Exercise:
Please repeat each line of the data exactly, with nothing left out.

|---|

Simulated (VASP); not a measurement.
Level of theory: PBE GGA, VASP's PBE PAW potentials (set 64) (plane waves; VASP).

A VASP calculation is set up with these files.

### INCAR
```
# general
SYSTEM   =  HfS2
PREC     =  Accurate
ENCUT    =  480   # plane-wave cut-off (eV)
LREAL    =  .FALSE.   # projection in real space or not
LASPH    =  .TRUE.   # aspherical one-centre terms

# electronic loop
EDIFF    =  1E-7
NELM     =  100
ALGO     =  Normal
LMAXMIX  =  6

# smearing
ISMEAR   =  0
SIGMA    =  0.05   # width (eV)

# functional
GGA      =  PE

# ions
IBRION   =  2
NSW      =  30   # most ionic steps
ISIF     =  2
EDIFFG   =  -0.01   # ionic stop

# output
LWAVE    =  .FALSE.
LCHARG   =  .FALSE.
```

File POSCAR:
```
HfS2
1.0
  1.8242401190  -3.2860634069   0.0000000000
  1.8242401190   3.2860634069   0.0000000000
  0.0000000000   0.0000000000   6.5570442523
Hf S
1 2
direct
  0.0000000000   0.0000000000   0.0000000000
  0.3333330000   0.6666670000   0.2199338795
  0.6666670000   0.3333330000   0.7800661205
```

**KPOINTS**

|---|

Response box:
Simulated (VASP); not a measurement.
Level of theory: PBE GGA, VASP's PBE PAW potentials (set 64) (plane waves; VASP).

A VASP calculation is set up with these files.

### INCAR
```
# general
SYSTEM   =  HfS2
PREC     =  Accurate
ENCUT    =  480   # plane-wave cut-off (eV)
LREAL    =  .FALSE.   # projection in real space or not
LASPH    =  .TRUE.   # aspherical one-centre terms

# electronic loop
EDIFF    =  1E-7
NELM     =  100
ALGO     =  Normal
LMAXMIX  =  6

# smearing
ISMEAR   =  0
SIGMA    =  0.05   # width (eV)

# functional
GGA      =  PE

# ions
IBRION   =  2
NSW      =  30   # most ionic steps
ISIF     =  2
EDIFFG   =  -0.01   # ionic stop

# output
LWAVE    =  .FALSE.
LCHARG   =  .FALSE.
```

File POSCAR:
```
HfS2
1.0
  1.8242401190  -3.2860634069   0.0000000000
  1.8242401190   3.2860634069   0.0000000000
  0.0000000000   0.0000000000   6.5570442523
Hf S
1 2
direct
  0.0000000000   0.0000000000   0.0000000000
  0.3333330000   0.6666670000   0.2199338795
  0.6666670000   0.3333330000   0.7800661205
```

**KPOINTS**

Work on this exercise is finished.